▶ _WORK TASK_
In your answer, reproduce exactly the lines from the beginning of the listing below through the one containing "- At the Fermi", and only those lines.

■ ■ ■ ■ ■

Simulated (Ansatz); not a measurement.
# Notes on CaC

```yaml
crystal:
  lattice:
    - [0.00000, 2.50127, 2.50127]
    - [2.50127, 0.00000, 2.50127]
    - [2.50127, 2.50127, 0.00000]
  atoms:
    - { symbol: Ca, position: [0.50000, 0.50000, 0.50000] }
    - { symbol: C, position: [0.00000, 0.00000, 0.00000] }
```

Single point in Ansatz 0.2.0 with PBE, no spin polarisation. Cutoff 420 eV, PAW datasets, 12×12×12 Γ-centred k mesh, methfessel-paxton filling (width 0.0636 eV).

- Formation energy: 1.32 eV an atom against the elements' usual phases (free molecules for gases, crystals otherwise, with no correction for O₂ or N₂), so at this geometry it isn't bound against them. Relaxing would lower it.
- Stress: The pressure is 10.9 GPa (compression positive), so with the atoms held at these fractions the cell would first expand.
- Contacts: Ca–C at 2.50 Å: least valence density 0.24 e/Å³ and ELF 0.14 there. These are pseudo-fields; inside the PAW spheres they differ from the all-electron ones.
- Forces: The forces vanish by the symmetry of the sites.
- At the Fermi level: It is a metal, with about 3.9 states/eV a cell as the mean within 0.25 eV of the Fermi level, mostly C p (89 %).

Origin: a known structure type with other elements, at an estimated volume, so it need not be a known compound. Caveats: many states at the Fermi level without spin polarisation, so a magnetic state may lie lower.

■ ■ ■ ■ ■

▶ _WRITTEN ANSWER_
Simulated (Ansatz); not a measurement.
# Notes on CaC

```yaml
crystal:
  lattice:
    - [0.00000, 2.50127, 2.50127]
    - [2.50127, 0.00000, 2.50127]
    - [2.50127, 2.50127, 0.00000]
  atoms:
    - { symbol: Ca, position: [0.50000, 0.50000, 0.50000] }
    - { symbol: C, position: [0.00000, 0.00000, 0.00000] }
```

Single point in Ansatz 0.2.0 with PBE, no spin polarisation. Cutoff 420 eV, PAW datasets, 12×12×12 Γ-centred k mesh, methfessel-paxton filling (width 0.0636 eV).

- Formation energy: 1.32 eV an atom against the elements' usual phases (free molecules for gases, crystals otherwise, with no correction for O₂ or N₂), so at this geometry it isn't bound against them. Relaxing would lower it.
- Stress: The pressure is 10.9 GPa (compression positive), so with the atoms held at these fractions the cell would first expand.
- Contacts: Ca–C at 2.50 Å: least valence density 0.24 e/Å³ and ELF 0.14 there. These are pseudo-fields; inside the PAW spheres they differ from the all-electron ones.
- Forces: The forces vanish by the symmetry of the sites.
- At the Fermi level: It is a metal, with about 3.9 states/eV a cell as the mean within 0.25 eV of the Fermi level, mostly C p (89 %).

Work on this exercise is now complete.